======
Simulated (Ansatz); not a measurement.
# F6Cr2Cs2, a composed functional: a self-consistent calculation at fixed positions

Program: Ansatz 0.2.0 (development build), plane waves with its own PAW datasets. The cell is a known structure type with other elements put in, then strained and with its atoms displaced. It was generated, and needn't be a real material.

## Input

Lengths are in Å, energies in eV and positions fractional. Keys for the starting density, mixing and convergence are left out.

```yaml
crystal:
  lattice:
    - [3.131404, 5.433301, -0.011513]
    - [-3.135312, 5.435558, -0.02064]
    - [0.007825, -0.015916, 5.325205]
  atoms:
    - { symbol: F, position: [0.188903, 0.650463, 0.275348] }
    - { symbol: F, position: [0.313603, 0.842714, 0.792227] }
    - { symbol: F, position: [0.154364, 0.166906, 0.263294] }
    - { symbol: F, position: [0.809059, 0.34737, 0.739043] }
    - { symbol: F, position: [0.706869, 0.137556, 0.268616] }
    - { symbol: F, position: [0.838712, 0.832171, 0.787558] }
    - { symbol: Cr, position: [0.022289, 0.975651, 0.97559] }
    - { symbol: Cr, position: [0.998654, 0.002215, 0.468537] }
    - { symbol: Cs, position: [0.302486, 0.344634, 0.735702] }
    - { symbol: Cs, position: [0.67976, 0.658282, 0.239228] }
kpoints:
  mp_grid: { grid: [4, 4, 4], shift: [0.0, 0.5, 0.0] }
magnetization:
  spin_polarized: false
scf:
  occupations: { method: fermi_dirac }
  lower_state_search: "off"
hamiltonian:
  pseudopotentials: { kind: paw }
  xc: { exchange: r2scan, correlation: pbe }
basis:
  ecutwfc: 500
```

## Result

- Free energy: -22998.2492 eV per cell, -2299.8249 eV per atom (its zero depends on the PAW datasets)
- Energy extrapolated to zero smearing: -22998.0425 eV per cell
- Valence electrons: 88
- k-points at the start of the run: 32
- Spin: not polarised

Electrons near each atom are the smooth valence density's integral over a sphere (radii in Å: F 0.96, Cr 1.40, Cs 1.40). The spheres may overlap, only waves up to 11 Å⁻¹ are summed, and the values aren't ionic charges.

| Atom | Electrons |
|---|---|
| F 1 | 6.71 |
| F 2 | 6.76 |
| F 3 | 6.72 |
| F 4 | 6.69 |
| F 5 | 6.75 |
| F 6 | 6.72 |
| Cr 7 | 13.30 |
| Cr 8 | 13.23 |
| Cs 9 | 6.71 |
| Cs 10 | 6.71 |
======

■ ACTIVITY: Looking at the data above, return every line from the one with "F 1 | 6.71 |" down to the one with "Cs 9 | 6.71 |", exactly and inclusively.

■ WRITTEN SOLUTION:
| F 1 | 6.71 |
| F 2 | 6.76 |
| F 3 | 6.72 |
| F 4 | 6.69 |
| F 5 | 6.75 |
| F 6 | 6.72 |
| Cr 7 | 13.30 |
| Cr 8 | 13.23 |
| Cs 9 | 6.71 |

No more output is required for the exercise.